Work item - Transcribe the records word for word, beginning with the first line and ending with the line that contains "Sc 5 | 9.66 |"; include nothing else.

Information shown -
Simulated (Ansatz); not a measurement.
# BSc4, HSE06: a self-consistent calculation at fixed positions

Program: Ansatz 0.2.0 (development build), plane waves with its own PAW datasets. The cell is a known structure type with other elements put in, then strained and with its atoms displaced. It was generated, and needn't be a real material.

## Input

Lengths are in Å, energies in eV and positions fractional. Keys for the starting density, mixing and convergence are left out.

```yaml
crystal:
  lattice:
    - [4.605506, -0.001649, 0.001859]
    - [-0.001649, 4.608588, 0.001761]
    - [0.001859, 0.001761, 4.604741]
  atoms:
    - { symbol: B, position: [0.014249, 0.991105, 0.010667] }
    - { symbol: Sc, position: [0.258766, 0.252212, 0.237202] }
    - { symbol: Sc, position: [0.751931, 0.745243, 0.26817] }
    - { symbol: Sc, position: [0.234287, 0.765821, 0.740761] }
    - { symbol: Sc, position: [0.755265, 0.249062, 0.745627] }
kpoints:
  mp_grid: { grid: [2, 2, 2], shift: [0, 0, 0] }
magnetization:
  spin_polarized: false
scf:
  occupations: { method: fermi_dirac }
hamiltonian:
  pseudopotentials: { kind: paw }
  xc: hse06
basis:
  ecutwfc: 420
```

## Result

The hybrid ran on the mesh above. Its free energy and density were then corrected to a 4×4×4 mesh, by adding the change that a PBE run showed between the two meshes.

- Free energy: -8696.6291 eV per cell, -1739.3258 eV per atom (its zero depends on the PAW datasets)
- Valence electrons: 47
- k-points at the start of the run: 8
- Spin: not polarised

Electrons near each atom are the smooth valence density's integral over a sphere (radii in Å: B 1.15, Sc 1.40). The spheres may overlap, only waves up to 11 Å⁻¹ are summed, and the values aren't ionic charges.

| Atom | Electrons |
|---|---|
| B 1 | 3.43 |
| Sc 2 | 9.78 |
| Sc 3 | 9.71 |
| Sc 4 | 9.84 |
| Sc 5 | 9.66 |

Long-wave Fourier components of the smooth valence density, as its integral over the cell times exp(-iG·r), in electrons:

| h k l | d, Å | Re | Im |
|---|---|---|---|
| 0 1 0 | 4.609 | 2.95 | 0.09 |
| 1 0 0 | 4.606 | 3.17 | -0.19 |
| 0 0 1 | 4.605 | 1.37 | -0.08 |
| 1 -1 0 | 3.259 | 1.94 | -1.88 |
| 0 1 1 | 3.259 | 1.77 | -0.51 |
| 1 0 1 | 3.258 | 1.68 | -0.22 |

Exercise response -
Simulated (Ansatz); not a measurement.
# BSc4, HSE06: a self-consistent calculation at fixed positions

Program: Ansatz 0.2.0 (development build), plane waves with its own PAW datasets. The cell is a known structure type with other elements put in, then strained and with its atoms displaced. It was generated, and needn't be a real material.

## Input

Lengths are in Å, energies in eV and positions fractional. Keys for the starting density, mixing and convergence are left out.

```yaml
crystal:
  lattice:
    - [4.605506, -0.001649, 0.001859]
    - [-0.001649, 4.608588, 0.001761]
    - [0.001859, 0.001761, 4.604741]
  atoms:
    - { symbol: B, position: [0.014249, 0.991105, 0.010667] }
    - { symbol: Sc, position: [0.258766, 0.252212, 0.237202] }
    - { symbol: Sc, position: [0.751931, 0.745243, 0.26817] }
    - { symbol: Sc, position: [0.234287, 0.765821, 0.740761] }
    - { symbol: Sc, position: [0.755265, 0.249062, 0.745627] }
kpoints:
  mp_grid: { grid: [2, 2, 2], shift: [0, 0, 0] }
magnetization:
  spin_polarized: false
scf:
  occupations: { method: fermi_dirac }
hamiltonian:
  pseudopotentials: { kind: paw }
  xc: hse06
basis:
  ecutwfc: 420
```

## Result

The hybrid ran on the mesh above. Its free energy and density were then corrected to a 4×4×4 mesh, by adding the change that a PBE run showed between the two meshes.

- Free energy: -8696.6291 eV per cell, -1739.3258 eV per atom (its zero depends on the PAW datasets)
- Valence electrons: 47
- k-points at the start of the run: 8
- Spin: not polarised

Electrons near each atom are the smooth valence density's integral over a sphere (radii in Å: B 1.15, Sc 1.40). The spheres may overlap, only waves up to 11 Å⁻¹ are summed, and the values aren't ionic charges.

| Atom | Electrons |
|---|---|
| B 1 | 3.43 |
| Sc 2 | 9.78 |
| Sc 3 | 9.71 |
| Sc 4 | 9.84 |
| Sc 5 | 9.66 |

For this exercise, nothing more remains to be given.